**Action item:**
Down to the last line, copy the records below without any change.

**Given information:**
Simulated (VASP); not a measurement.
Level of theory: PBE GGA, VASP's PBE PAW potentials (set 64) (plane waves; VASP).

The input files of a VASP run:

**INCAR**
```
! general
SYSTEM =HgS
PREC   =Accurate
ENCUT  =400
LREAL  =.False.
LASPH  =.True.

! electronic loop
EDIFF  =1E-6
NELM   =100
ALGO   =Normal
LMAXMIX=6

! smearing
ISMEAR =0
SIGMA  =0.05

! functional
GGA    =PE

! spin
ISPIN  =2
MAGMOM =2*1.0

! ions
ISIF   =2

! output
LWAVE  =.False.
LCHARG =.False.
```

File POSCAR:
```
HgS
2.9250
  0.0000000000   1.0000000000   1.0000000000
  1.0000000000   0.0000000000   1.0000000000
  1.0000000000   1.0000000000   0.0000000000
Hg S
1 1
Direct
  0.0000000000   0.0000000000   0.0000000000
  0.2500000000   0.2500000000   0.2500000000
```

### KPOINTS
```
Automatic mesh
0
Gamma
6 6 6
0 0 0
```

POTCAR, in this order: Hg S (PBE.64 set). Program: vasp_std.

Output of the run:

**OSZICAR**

**Written reply:**
Simulated (VASP); not a measurement.
Level of theory: PBE GGA, VASP's PBE PAW potentials (set 64) (plane waves; VASP).

The input files of a VASP run:

**INCAR**
```
! general
SYSTEM =HgS
PREC   =Accurate
ENCUT  =400
LREAL  =.False.
LASPH  =.True.

! electronic loop
EDIFF  =1E-6
NELM   =100
ALGO   =Normal
LMAXMIX=6

! smearing
ISMEAR =0
SIGMA  =0.05

! functional
GGA    =PE

! spin
ISPIN  =2
MAGMOM =2*1.0

! ions
ISIF   =2

! output
LWAVE  =.False.
LCHARG =.False.
```

File POSCAR:
```
HgS
2.9250
  0.0000000000   1.0000000000   1.0000000000
  1.0000000000   0.0000000000   1.0000000000
  1.0000000000   1.0000000000   0.0000000000
Hg S
1 1
Direct
  0.0000000000   0.0000000000   0.0000000000
  0.2500000000   0.2500000000   0.2500000000
```

### KPOINTS
```
Automatic mesh
0
Gamma
6 6 6
0 0 0
```

POTCAR, in this order: Hg S (PBE.64 set). Program: vasp_std.

Output of the run:

**OSZICAR**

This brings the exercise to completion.